+++++

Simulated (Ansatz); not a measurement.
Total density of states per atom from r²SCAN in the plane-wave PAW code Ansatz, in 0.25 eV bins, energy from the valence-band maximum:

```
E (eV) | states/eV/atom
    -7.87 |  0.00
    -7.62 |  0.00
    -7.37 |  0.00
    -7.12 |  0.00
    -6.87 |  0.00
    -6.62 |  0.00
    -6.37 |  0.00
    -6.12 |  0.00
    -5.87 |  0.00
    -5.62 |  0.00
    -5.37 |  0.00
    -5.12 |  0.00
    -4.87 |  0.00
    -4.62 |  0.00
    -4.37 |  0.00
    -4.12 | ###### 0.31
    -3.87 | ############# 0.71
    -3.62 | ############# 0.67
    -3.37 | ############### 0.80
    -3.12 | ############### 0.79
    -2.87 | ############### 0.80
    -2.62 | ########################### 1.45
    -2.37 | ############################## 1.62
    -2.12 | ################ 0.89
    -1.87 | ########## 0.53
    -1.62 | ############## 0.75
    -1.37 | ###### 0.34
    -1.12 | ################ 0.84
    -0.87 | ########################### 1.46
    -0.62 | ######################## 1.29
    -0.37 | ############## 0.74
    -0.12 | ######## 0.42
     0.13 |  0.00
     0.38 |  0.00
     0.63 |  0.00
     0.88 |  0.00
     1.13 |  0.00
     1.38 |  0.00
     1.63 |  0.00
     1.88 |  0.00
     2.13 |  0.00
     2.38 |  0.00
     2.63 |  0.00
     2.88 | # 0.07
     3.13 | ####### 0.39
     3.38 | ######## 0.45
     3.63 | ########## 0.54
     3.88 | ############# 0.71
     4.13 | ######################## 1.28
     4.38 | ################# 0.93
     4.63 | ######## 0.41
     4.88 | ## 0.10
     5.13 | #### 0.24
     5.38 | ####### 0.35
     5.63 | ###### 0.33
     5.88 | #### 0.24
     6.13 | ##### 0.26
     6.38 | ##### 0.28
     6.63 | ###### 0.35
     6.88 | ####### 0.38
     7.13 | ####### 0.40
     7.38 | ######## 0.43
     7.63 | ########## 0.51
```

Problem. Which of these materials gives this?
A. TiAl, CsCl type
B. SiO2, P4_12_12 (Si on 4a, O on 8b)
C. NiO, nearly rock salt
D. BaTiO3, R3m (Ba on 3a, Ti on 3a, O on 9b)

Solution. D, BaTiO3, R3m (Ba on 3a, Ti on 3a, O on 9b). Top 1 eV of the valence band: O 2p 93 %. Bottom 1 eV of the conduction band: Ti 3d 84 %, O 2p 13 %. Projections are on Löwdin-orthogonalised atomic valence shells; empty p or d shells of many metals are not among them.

+++++

Task item: Up to and including the line with "C. NiO, nearly rock salt", repeat the data exactly, starting from its first line; nothing else belongs in the response.

Written solution:
Simulated (Ansatz); not a measurement.
Total density of states per atom from r²SCAN in the plane-wave PAW code Ansatz, in 0.25 eV bins, energy from the valence-band maximum:

```
E (eV) | states/eV/atom
    -7.87 |  0.00
    -7.62 |  0.00
    -7.37 |  0.00
    -7.12 |  0.00
    -6.87 |  0.00
    -6.62 |  0.00
    -6.37 |  0.00
    -6.12 |  0.00
    -5.87 |  0.00
    -5.62 |  0.00
    -5.37 |  0.00
    -5.12 |  0.00
    -4.87 |  0.00
    -4.62 |  0.00
    -4.37 |  0.00
    -4.12 | ###### 0.31
    -3.87 | ############# 0.71
    -3.62 | ############# 0.67
    -3.37 | ############### 0.80
    -3.12 | ############### 0.79
    -2.87 | ############### 0.80
    -2.62 | ########################### 1.45
    -2.37 | ############################## 1.62
    -2.12 | ################ 0.89
    -1.87 | ########## 0.53
    -1.62 | ############## 0.75
    -1.37 | ###### 0.34
    -1.12 | ################ 0.84
    -0.87 | ########################### 1.46
    -0.62 | ######################## 1.29
    -0.37 | ############## 0.74
    -0.12 | ######## 0.42
     0.13 |  0.00
     0.38 |  0.00
     0.63 |  0.00
     0.88 |  0.00
     1.13 |  0.00
     1.38 |  0.00
     1.63 |  0.00
     1.88 |  0.00
     2.13 |  0.00
     2.38 |  0.00
     2.63 |  0.00
     2.88 | # 0.07
     3.13 | ####### 0.39
     3.38 | ######## 0.45
     3.63 | ########## 0.54
     3.88 | ############# 0.71
     4.13 | ######################## 1.28
     4.38 | ################# 0.93
     4.63 | ######## 0.41
     4.88 | ## 0.10
     5.13 | #### 0.24
     5.38 | ####### 0.35
     5.63 | ###### 0.33
     5.88 | #### 0.24
     6.13 | ##### 0.26
     6.38 | ##### 0.28
     6.63 | ###### 0.35
     6.88 | ####### 0.38
     7.13 | ####### 0.40
     7.38 | ######## 0.43
     7.63 | ########## 0.51
```

Problem. Which of these materials gives this?
A. TiAl, CsCl type
B. SiO2, P4_12_12 (Si on 4a, O on 8b)
C. NiO, nearly rock salt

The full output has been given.